------

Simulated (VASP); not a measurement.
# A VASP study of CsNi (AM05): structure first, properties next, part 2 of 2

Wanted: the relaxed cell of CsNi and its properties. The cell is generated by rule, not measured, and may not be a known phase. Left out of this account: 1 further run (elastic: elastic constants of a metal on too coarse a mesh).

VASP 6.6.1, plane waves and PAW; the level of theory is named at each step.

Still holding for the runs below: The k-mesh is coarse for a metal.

------

## Brief
Retype every line of the data above exactly.

## Exercise output
Simulated (VASP); not a measurement.
# A VASP study of CsNi (AM05): structure first, properties next, part 2 of 2

Wanted: the relaxed cell of CsNi and its properties. The cell is generated by rule, not measured, and may not be a known phase. Left out of this account: 1 further run (elastic: elastic constants of a metal on too coarse a mesh).

VASP 6.6.1, plane waves and PAW; the level of theory is named at each step.

Still holding for the runs below: The k-mesh is coarse for a metal.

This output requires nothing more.